▶ [WORK ORDER]
Each line of the material below must be transcribed exactly.

▶ [DATA SUPPLIED]
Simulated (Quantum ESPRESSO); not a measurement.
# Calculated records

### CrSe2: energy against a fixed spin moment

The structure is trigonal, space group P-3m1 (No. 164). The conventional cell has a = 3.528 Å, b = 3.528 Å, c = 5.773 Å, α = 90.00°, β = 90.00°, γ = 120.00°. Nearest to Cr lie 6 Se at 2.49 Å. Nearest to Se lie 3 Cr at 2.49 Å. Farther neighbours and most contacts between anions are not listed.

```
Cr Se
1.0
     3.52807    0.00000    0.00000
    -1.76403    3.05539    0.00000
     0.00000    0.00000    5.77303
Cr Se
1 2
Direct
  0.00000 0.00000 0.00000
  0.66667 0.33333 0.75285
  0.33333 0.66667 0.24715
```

▶ [REPLY]
Simulated (Quantum ESPRESSO); not a measurement.
# Calculated records

### CrSe2: energy against a fixed spin moment

The structure is trigonal, space group P-3m1 (No. 164). The conventional cell has a = 3.528 Å, b = 3.528 Å, c = 5.773 Å, α = 90.00°, β = 90.00°, γ = 120.00°. Nearest to Cr lie 6 Se at 2.49 Å. Nearest to Se lie 3 Cr at 2.49 Å. Farther neighbours and most contacts between anions are not listed.

```
Cr Se
1.0
     3.52807    0.00000    0.00000
    -1.76403    3.05539    0.00000
     0.00000    0.00000    5.77303
Cr Se
1 2
Direct
  0.00000 0.00000 0.00000
  0.66667 0.33333 0.75285
  0.33333 0.66667 0.24715
```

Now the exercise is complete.